Below is a listing; repeat exactly the lines from the one containing "# CdBiBrO2: a" to the one containing "### 4 The reference: the", both included.

▸ **EXTRACTED RECORDS**:
================================

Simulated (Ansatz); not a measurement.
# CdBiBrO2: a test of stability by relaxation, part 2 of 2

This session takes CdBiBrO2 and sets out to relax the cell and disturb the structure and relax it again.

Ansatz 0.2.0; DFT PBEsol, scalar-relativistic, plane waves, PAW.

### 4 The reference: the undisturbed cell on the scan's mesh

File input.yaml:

================================

▸ **YOUR RESPONSE**:
# CdBiBrO2: a test of stability by relaxation, part 2 of 2

This session takes CdBiBrO2 and sets out to relax the cell and disturb the structure and relax it again.

Ansatz 0.2.0; DFT PBEsol, scalar-relativistic, plane waves, PAW.

### 4 The reference: the undisturbed cell on the scan's mesh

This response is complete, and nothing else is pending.